WORK INSTRUCTION: Please take the entries below from the first line through the line containing "Result: PBE: the gap goes from 4.364 to 4.069" and repeat them exactly, leaving out everything after.

DATA SHOWN:
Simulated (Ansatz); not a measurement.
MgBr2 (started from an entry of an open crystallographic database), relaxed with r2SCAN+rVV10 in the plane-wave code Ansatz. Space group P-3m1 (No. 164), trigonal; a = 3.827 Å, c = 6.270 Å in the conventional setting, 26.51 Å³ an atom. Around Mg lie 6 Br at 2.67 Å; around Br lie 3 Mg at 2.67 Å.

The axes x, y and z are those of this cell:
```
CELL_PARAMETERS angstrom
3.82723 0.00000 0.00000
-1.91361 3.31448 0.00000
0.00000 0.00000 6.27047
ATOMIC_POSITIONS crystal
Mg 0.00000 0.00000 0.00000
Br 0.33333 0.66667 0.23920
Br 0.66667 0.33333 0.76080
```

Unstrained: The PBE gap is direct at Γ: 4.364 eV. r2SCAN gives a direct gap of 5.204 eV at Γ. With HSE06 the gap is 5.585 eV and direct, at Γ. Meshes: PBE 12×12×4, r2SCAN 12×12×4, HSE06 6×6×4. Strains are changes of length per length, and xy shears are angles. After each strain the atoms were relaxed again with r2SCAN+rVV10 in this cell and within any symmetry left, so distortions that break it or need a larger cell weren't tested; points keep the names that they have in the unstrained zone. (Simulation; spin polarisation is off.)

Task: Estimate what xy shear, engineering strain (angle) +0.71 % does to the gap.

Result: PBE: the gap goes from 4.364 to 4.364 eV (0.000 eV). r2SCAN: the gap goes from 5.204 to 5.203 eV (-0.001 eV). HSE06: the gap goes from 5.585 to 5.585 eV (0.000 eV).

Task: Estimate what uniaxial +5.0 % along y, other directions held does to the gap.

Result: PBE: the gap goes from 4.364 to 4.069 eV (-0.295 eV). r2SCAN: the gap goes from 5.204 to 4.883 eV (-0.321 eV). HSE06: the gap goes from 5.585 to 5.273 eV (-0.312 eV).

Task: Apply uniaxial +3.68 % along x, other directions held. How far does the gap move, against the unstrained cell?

EXPECTED ANSWER:
Simulated (Ansatz); not a measurement.
MgBr2 (started from an entry of an open crystallographic database), relaxed with r2SCAN+rVV10 in the plane-wave code Ansatz. Space group P-3m1 (No. 164), trigonal; a = 3.827 Å, c = 6.270 Å in the conventional setting, 26.51 Å³ an atom. Around Mg lie 6 Br at 2.67 Å; around Br lie 3 Mg at 2.67 Å.

The axes x, y and z are those of this cell:
```
CELL_PARAMETERS angstrom
3.82723 0.00000 0.00000
-1.91361 3.31448 0.00000
0.00000 0.00000 6.27047
ATOMIC_POSITIONS crystal
Mg 0.00000 0.00000 0.00000
Br 0.33333 0.66667 0.23920
Br 0.66667 0.33333 0.76080
```

Unstrained: The PBE gap is direct at Γ: 4.364 eV. r2SCAN gives a direct gap of 5.204 eV at Γ. With HSE06 the gap is 5.585 eV and direct, at Γ. Meshes: PBE 12×12×4, r2SCAN 12×12×4, HSE06 6×6×4. Strains are changes of length per length, and xy shears are angles. After each strain the atoms were relaxed again with r2SCAN+rVV10 in this cell and within any symmetry left, so distortions that break it or need a larger cell weren't tested; points keep the names that they have in the unstrained zone. (Simulation; spin polarisation is off.)

Task: Estimate what xy shear, engineering strain (angle) +0.71 % does to the gap.

Result: PBE: the gap goes from 4.364 to 4.364 eV (0.000 eV). r2SCAN: the gap goes from 5.204 to 5.203 eV (-0.001 eV). HSE06: the gap goes from 5.585 to 5.585 eV (0.000 eV).

Task: Estimate what uniaxial +5.0 % along y, other directions held does to the gap.

Result: PBE: the gap goes from 4.364 to 4.069 eV (-0.295 eV). r2SCAN: the gap goes from 5.204 to 4.883 eV (-0.321 eV). HSE06: the gap goes from 5.585 to 5.273 eV (-0.312 eV).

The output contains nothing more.